┌────────

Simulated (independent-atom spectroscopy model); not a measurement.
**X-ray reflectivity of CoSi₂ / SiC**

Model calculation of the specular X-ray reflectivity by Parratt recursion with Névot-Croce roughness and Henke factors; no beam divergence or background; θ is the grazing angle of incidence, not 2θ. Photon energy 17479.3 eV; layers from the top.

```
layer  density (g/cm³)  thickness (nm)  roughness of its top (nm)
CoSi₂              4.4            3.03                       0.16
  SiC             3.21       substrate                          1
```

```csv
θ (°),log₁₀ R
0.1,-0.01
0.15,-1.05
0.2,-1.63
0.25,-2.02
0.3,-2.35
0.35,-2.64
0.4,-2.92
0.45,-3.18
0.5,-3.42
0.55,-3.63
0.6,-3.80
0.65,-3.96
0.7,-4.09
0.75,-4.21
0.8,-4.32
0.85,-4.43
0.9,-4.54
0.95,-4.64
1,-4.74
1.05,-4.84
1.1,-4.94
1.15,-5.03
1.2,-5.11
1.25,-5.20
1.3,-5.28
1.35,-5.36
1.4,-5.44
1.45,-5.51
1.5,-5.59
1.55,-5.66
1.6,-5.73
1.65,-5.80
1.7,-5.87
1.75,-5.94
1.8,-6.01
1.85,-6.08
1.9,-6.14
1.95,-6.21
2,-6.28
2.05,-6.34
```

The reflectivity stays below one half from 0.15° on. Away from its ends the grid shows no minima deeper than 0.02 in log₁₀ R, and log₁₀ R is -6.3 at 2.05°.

└────────

Work instruction> Output, unchanged, the lines of the listing above from the first one through the one holding "CoSi₂ / SiC**". Leave out every line after it.

Written reply>
Simulated (independent-atom spectroscopy model); not a measurement.
**X-ray reflectivity of CoSi₂ / SiC**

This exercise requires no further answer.